> _WORK REQUEST_
Reproduce the opening lines of the records exactly, please, stopping after the line that contains "- Spin: not polarised".

==========

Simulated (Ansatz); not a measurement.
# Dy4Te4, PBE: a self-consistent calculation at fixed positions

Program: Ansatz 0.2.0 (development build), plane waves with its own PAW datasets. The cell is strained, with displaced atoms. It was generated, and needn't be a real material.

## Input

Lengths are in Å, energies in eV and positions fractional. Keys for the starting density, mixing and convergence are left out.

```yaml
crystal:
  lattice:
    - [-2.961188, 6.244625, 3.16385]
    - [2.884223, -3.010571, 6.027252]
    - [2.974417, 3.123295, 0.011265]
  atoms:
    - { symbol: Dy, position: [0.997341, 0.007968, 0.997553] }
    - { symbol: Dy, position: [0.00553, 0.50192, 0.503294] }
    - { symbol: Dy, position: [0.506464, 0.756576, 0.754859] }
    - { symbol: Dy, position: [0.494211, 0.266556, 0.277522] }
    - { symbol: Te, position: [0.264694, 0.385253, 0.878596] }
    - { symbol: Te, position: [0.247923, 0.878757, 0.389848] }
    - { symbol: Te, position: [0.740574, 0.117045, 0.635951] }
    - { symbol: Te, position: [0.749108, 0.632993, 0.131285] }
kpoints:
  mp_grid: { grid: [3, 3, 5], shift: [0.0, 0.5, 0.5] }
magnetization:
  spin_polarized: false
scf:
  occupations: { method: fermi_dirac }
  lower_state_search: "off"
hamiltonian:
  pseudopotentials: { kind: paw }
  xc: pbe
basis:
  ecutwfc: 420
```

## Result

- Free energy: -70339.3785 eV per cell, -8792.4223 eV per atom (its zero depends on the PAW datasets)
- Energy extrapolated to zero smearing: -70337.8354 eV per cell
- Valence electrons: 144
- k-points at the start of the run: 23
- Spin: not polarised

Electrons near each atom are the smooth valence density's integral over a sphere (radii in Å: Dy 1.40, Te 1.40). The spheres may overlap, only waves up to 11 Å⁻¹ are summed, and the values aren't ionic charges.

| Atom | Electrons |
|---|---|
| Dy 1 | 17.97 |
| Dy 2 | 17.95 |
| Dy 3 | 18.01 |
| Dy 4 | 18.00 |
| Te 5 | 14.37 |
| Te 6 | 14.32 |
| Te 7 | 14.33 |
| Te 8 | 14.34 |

==========

> _TASK SOLUTION_
Simulated (Ansatz); not a measurement.
# Dy4Te4, PBE: a self-consistent calculation at fixed positions

Program: Ansatz 0.2.0 (development build), plane waves with its own PAW datasets. The cell is strained, with displaced atoms. It was generated, and needn't be a real material.

## Input

Lengths are in Å, energies in eV and positions fractional. Keys for the starting density, mixing and convergence are left out.

```yaml
crystal:
  lattice:
    - [-2.961188, 6.244625, 3.16385]
    - [2.884223, -3.010571, 6.027252]
    - [2.974417, 3.123295, 0.011265]
  atoms:
    - { symbol: Dy, position: [0.997341, 0.007968, 0.997553] }
    - { symbol: Dy, position: [0.00553, 0.50192, 0.503294] }
    - { symbol: Dy, position: [0.506464, 0.756576, 0.754859] }
    - { symbol: Dy, position: [0.494211, 0.266556, 0.277522] }
    - { symbol: Te, position: [0.264694, 0.385253, 0.878596] }
    - { symbol: Te, position: [0.247923, 0.878757, 0.389848] }
    - { symbol: Te, position: [0.740574, 0.117045, 0.635951] }
    - { symbol: Te, position: [0.749108, 0.632993, 0.131285] }
kpoints:
  mp_grid: { grid: [3, 3, 5], shift: [0.0, 0.5, 0.5] }
magnetization:
  spin_polarized: false
scf:
  occupations: { method: fermi_dirac }
  lower_state_search: "off"
hamiltonian:
  pseudopotentials: { kind: paw }
  xc: pbe
basis:
  ecutwfc: 420
```

## Result

- Free energy: -70339.3785 eV per cell, -8792.4223 eV per atom (its zero depends on the PAW datasets)
- Energy extrapolated to zero smearing: -70337.8354 eV per cell
- Valence electrons: 144
- k-points at the start of the run: 23
- Spin: not polarised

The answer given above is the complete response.